(Dataset entries)
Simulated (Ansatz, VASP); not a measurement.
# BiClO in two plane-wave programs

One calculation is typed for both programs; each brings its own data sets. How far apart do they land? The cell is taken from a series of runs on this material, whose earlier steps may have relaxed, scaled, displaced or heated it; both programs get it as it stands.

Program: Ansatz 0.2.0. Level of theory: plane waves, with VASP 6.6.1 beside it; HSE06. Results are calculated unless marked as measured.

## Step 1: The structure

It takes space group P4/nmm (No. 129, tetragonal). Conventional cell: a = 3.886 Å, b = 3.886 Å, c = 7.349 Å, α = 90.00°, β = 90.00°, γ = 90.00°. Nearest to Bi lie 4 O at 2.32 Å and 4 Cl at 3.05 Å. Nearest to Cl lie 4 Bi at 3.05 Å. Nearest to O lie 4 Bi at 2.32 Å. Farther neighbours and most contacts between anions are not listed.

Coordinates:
(End Dataset entries)

Only the lines above starting at the one containing "## Step 1: The structure" and ending at the one containing "It takes space", both included, are to be returned, exactly as they read.

## Step 1: The structure

It takes space group P4/nmm (No. 129, tetragonal). Conventional cell: a = 3.886 Å, b = 3.886 Å, c = 7.349 Å, α = 90.00°, β = 90.00°, γ = 90.00°. Nearest to Bi lie 4 O at 2.32 Å and 4 Cl at 3.05 Å. Nearest to Cl lie 4 Bi at 3.05 Å. Nearest to O lie 4 Bi at 2.32 Å. Farther neighbours and most contacts between anions are not listed.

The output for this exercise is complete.